--- PROVIDED MATERIAL ---
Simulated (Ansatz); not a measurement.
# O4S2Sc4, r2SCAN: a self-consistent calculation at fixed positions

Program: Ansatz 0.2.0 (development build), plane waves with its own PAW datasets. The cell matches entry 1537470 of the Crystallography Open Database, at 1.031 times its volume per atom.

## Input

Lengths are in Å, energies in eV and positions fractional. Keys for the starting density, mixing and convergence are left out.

--- ACTIVITY ---
Every entry in the data should be returned exactly.

--- WRITTEN RESPONSE ---
Simulated (Ansatz); not a measurement.
# O4S2Sc4, r2SCAN: a self-consistent calculation at fixed positions

Program: Ansatz 0.2.0 (development build), plane waves with its own PAW datasets. The cell matches entry 1537470 of the Crystallography Open Database, at 1.031 times its volume per atom.

## Input

Lengths are in Å, energies in eV and positions fractional. Keys for the starting density, mixing and convergence are left out.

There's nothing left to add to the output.